*Brief*: Each record that follows must be reproduced exactly.

*Supplied data*:
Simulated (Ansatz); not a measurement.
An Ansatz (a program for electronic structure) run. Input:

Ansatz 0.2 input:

*Problem solution*:
Simulated (Ansatz); not a measurement.
An Ansatz (a program for electronic structure) run. Input:

Ansatz 0.2 input:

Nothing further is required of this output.